* EXERCISE *
Starting with the first line and ending with the one that holds "### 2. Ansatz: relaxation, PBE with D3(BJ)", retype the entries exactly.

(Beginning of SUPPLIED MATERIAL)
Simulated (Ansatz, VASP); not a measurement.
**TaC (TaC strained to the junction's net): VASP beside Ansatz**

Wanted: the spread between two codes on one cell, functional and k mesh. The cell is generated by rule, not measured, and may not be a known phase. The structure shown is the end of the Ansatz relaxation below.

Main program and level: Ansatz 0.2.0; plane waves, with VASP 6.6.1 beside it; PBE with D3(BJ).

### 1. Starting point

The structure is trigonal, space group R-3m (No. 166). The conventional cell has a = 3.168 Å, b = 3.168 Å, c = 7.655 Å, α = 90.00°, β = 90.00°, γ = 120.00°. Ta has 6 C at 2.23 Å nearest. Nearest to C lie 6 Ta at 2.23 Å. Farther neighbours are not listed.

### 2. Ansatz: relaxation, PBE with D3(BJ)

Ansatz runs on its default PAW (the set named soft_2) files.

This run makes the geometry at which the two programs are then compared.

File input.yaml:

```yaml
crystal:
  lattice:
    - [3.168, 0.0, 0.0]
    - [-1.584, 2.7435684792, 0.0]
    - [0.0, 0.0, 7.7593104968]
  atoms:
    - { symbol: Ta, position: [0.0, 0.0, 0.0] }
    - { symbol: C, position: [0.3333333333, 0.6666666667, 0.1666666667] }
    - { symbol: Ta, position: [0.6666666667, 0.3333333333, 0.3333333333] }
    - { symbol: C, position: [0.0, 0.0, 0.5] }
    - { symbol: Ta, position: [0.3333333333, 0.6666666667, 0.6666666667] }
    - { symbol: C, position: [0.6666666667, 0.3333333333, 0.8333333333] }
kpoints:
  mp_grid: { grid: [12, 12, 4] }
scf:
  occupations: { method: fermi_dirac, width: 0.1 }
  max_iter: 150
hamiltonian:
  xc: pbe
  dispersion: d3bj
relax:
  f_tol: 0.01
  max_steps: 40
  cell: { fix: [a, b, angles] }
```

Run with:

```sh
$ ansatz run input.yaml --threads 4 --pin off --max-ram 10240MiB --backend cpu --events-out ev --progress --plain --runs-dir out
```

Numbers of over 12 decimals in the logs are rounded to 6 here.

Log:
(End of SUPPLIED MATERIAL)

* WRITTEN ANSWER *
Simulated (Ansatz, VASP); not a measurement.
**TaC (TaC strained to the junction's net): VASP beside Ansatz**

Wanted: the spread between two codes on one cell, functional and k mesh. The cell is generated by rule, not measured, and may not be a known phase. The structure shown is the end of the Ansatz relaxation below.

Main program and level: Ansatz 0.2.0; plane waves, with VASP 6.6.1 beside it; PBE with D3(BJ).

### 1. Starting point

The structure is trigonal, space group R-3m (No. 166). The conventional cell has a = 3.168 Å, b = 3.168 Å, c = 7.655 Å, α = 90.00°, β = 90.00°, γ = 120.00°. Ta has 6 C at 2.23 Å nearest. Nearest to C lie 6 Ta at 2.23 Å. Farther neighbours are not listed.

### 2. Ansatz: relaxation, PBE with D3(BJ)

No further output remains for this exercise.